Below are some lines of data. Return all of them as they are.

********************

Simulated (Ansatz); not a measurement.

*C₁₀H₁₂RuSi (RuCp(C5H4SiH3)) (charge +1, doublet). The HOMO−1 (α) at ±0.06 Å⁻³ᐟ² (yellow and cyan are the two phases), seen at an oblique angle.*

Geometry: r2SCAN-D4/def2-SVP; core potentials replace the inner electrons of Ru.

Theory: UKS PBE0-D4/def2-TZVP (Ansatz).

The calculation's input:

********************

Exercise result:
Simulated (Ansatz); not a measurement.

*C₁₀H₁₂RuSi (RuCp(C5H4SiH3)) (charge +1, doublet). The HOMO−1 (α) at ±0.06 Å⁻³ᐟ² (yellow and cyan are the two phases), seen at an oblique angle.*

Geometry: r2SCAN-D4/def2-SVP; core potentials replace the inner electrons of Ru.

Theory: UKS PBE0-D4/def2-TZVP (Ansatz).

The calculation's input:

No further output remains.